**Work item:**
Would you print the whole listing again, word for word?

↓↓↓
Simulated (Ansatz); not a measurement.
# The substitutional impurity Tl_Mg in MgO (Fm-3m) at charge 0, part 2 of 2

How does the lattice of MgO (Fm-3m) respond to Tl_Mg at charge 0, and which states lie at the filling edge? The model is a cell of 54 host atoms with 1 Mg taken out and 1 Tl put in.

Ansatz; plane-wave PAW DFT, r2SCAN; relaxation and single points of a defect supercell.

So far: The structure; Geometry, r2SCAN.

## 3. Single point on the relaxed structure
↑↑↑

**Exercise output:**
Simulated (Ansatz); not a measurement.
# The substitutional impurity Tl_Mg in MgO (Fm-3m) at charge 0, part 2 of 2

How does the lattice of MgO (Fm-3m) respond to Tl_Mg at charge 0, and which states lie at the filling edge? The model is a cell of 54 host atoms with 1 Mg taken out and 1 Tl put in.

Ansatz; plane-wave PAW DFT, r2SCAN; relaxation and single points of a defect supercell.

So far: The structure; Geometry, r2SCAN.

## 3. Single point on the relaxed structure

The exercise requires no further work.